• _Requirement_
Could you write out the lines below exactly, beginning with the first and finishing with the one that contains "Method: DFT LDA, scalar-relativistic, plane"?

• _Excerpted data_
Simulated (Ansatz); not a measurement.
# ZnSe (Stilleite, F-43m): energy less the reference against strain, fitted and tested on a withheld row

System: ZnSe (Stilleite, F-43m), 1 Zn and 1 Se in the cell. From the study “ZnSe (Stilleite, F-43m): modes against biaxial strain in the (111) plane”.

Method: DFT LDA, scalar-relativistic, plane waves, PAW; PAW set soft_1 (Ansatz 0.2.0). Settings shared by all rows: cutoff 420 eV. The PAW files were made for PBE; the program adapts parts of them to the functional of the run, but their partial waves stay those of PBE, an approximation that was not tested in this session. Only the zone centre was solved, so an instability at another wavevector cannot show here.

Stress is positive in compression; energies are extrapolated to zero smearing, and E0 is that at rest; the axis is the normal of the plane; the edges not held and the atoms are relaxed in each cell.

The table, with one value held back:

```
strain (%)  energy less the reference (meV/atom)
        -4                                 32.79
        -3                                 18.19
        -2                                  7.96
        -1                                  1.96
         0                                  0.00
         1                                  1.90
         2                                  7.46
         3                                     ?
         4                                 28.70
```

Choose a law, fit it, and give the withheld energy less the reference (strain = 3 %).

• _Problem solution_
Simulated (Ansatz); not a measurement.
# ZnSe (Stilleite, F-43m): energy less the reference against strain, fitted and tested on a withheld row

System: ZnSe (Stilleite, F-43m), 1 Zn and 1 Se in the cell. From the study “ZnSe (Stilleite, F-43m): modes against biaxial strain in the (111) plane”.

Method: DFT LDA, scalar-relativistic, plane waves, PAW; PAW set soft_1 (Ansatz 0.2.0). Settings shared by all rows: cutoff 420 eV. The PAW files were made for PBE; the program adapts parts of them to the functional of the run, but their partial waves stay those of PBE, an approximation that was not tested in this session. Only the zone centre was solved, so an instability at another wavevector cannot show here.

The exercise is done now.